● ● ● ● ● ● ●
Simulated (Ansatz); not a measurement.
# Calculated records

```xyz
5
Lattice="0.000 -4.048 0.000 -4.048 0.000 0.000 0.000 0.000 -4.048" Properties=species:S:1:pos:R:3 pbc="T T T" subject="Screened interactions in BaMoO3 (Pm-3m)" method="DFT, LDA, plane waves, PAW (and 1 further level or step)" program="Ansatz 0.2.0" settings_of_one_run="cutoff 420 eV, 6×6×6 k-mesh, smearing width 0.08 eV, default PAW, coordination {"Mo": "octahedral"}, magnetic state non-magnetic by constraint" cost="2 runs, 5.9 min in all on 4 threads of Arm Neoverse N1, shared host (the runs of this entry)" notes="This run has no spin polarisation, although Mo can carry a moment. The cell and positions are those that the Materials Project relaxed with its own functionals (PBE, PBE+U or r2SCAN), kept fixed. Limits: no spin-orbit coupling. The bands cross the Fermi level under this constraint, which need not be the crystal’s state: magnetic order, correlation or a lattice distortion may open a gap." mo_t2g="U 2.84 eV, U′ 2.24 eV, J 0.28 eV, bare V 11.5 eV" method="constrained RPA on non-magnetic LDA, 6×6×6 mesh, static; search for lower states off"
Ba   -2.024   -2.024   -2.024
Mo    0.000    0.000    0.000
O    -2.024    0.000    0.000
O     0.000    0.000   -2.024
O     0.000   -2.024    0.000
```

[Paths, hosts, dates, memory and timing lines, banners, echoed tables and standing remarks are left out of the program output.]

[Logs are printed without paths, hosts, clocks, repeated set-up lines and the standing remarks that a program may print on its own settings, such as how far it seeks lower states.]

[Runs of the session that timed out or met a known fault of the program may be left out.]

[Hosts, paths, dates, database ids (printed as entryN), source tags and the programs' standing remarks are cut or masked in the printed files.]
● ● ● ● ● ● ●

### WORK TASK
Please copy the lines above from the line with "[Paths, hosts, dates, memory" up to and including the line with "[Runs of the", exactly as written and with nothing else.

### EXERCISE OUTPUT
[Paths, hosts, dates, memory and timing lines, banners, echoed tables and standing remarks are left out of the program output.]

[Logs are printed without paths, hosts, clocks, repeated set-up lines and the standing remarks that a program may print on its own settings, such as how far it seeks lower states.]

[Runs of the session that timed out or met a known fault of the program may be left out.]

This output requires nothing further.